### Requirement
Restate exactly the lines from the top of the listing below to the line containing "width 0.1 eV"; the remaining lines are not wanted.

### Recorded data
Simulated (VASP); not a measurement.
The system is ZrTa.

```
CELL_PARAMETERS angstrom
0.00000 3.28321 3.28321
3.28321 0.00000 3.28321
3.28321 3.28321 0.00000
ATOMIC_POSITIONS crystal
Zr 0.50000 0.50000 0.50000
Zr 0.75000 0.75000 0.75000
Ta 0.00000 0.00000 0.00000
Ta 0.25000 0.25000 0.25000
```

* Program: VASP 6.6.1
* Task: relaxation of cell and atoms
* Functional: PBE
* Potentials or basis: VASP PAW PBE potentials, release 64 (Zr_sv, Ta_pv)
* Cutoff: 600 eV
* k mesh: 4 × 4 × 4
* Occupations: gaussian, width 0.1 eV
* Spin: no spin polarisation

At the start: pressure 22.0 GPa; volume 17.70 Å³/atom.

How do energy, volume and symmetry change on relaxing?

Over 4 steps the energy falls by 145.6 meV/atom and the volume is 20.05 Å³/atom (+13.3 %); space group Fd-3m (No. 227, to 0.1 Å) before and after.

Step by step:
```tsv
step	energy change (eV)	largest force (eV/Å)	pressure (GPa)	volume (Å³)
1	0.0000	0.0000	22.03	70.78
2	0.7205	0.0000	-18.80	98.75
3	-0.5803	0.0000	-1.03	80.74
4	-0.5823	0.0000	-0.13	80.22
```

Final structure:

### Solution
Simulated (VASP); not a measurement.
The system is ZrTa.

```
CELL_PARAMETERS angstrom
0.00000 3.28321 3.28321
3.28321 0.00000 3.28321
3.28321 3.28321 0.00000
ATOMIC_POSITIONS crystal
Zr 0.50000 0.50000 0.50000
Zr 0.75000 0.75000 0.75000
Ta 0.00000 0.00000 0.00000
Ta 0.25000 0.25000 0.25000
```

* Program: VASP 6.6.1
* Task: relaxation of cell and atoms
* Functional: PBE
* Potentials or basis: VASP PAW PBE potentials, release 64 (Zr_sv, Ta_pv)
* Cutoff: 600 eV
* k mesh: 4 × 4 × 4
* Occupations: gaussian, width 0.1 eV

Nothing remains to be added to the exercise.